### Action item
The entries are given below. Output each one unchanged.

=== Begin Enclosure ===

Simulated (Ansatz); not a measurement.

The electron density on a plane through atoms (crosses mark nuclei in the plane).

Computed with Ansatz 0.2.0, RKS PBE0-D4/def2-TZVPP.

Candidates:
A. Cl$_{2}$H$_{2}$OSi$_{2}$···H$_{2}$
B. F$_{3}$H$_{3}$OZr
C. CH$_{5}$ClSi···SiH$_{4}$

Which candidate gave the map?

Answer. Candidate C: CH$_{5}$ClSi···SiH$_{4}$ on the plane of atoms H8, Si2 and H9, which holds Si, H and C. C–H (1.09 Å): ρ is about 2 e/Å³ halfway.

=== End Enclosure ===

### Solution
Simulated (Ansatz); not a measurement.

The electron density on a plane through atoms (crosses mark nuclei in the plane).

Computed with Ansatz 0.2.0, RKS PBE0-D4/def2-TZVPP.

Candidates:
A. Cl$_{2}$H$_{2}$OSi$_{2}$···H$_{2}$
B. F$_{3}$H$_{3}$OZr
C. CH$_{5}$ClSi···SiH$_{4}$

Which candidate gave the map?

Answer. Candidate C: CH$_{5}$ClSi···SiH$_{4}$ on the plane of atoms H8, Si2 and H9, which holds Si, H and C. C–H (1.09 Å): ρ is about 2 e/Å³ halfway.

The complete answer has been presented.